_ASSIGNED TASK_:
Begin at the line containing "Method: PBE (plane" in the data below and go on through the line containing "energy is released?", repeating each line exactly; include both ends and no other line.

_EXTRACTED MATERIAL_:
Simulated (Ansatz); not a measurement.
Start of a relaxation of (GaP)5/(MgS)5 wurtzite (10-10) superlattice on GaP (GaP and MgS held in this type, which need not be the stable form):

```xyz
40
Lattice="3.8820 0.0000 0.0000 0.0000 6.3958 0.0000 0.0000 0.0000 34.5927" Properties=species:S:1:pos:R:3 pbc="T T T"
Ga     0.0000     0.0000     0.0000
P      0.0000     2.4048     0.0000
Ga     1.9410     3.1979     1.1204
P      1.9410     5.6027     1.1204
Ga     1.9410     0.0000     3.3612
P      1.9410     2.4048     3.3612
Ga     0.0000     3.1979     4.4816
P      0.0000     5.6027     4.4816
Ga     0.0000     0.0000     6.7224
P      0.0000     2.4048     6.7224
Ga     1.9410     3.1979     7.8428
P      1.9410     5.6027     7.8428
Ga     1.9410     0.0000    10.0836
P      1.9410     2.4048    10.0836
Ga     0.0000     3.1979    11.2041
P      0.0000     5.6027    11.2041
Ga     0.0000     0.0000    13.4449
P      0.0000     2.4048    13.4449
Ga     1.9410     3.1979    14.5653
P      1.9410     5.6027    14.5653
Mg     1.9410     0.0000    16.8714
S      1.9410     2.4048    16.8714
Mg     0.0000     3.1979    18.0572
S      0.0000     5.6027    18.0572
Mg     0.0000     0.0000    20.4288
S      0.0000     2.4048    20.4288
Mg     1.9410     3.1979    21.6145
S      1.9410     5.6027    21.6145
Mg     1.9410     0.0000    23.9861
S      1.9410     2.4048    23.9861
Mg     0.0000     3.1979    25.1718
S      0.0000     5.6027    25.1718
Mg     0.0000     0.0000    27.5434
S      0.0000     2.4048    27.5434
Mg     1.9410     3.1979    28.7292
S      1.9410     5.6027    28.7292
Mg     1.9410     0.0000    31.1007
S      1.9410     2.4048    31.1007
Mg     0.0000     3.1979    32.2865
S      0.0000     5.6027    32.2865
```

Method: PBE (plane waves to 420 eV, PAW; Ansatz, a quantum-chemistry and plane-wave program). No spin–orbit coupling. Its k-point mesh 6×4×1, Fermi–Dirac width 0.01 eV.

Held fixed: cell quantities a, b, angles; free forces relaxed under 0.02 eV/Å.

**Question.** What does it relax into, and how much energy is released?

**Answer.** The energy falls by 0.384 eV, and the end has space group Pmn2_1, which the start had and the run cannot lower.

_PROBLEM SOLUTION_:
Method: PBE (plane waves to 420 eV, PAW; Ansatz, a quantum-chemistry and plane-wave program). No spin–orbit coupling. Its k-point mesh 6×4×1, Fermi–Dirac width 0.01 eV.

Held fixed: cell quantities a, b, angles; free forces relaxed under 0.02 eV/Å.

**Question.** What does it relax into, and how much energy is released?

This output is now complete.